■ **WORK INSTRUCTION**
A word-for-word printout of the whole listing is needed.

■ **GIVEN ENTRIES**

----------------------------------------

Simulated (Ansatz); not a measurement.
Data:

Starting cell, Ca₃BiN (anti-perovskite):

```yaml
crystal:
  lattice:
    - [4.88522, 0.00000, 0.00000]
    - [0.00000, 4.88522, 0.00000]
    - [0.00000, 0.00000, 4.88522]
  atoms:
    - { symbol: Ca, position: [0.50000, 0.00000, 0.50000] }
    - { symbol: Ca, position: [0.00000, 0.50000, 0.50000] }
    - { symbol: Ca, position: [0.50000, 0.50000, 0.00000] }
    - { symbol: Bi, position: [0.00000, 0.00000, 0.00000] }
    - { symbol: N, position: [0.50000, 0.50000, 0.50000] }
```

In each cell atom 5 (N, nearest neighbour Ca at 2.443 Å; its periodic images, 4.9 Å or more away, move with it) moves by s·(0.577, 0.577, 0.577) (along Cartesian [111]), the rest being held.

----------------------------------------

■ **TASK ANSWER**
Simulated (Ansatz); not a measurement.
Data:

Starting cell, Ca₃BiN (anti-perovskite):

```yaml
crystal:
  lattice:
    - [4.88522, 0.00000, 0.00000]
    - [0.00000, 4.88522, 0.00000]
    - [0.00000, 0.00000, 4.88522]
  atoms:
    - { symbol: Ca, position: [0.50000, 0.00000, 0.50000] }
    - { symbol: Ca, position: [0.00000, 0.50000, 0.50000] }
    - { symbol: Ca, position: [0.50000, 0.50000, 0.00000] }
    - { symbol: Bi, position: [0.00000, 0.00000, 0.00000] }
    - { symbol: N, position: [0.50000, 0.50000, 0.50000] }
```

In each cell atom 5 (N, nearest neighbour Ca at 2.443 Å; its periodic images, 4.9 Å or more away, move with it) moves by s·(0.577, 0.577, 0.577) (along Cartesian [111]), the rest being held.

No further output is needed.